BRIEF =
Please transcribe the data that follows exactly, from its first line through the line that contains "- dipole moment: 1.34 D".

===== DATA EXTRACTS =====

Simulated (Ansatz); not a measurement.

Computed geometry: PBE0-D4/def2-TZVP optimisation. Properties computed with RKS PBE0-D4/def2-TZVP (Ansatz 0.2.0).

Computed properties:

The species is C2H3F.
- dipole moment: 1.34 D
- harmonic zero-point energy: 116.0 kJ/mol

=====

ANSWER SECTION =
Simulated (Ansatz); not a measurement.

Computed geometry: PBE0-D4/def2-TZVP optimisation. Properties computed with RKS PBE0-D4/def2-TZVP (Ansatz 0.2.0).

Computed properties:

The species is C2H3F.
- dipole moment: 1.34 D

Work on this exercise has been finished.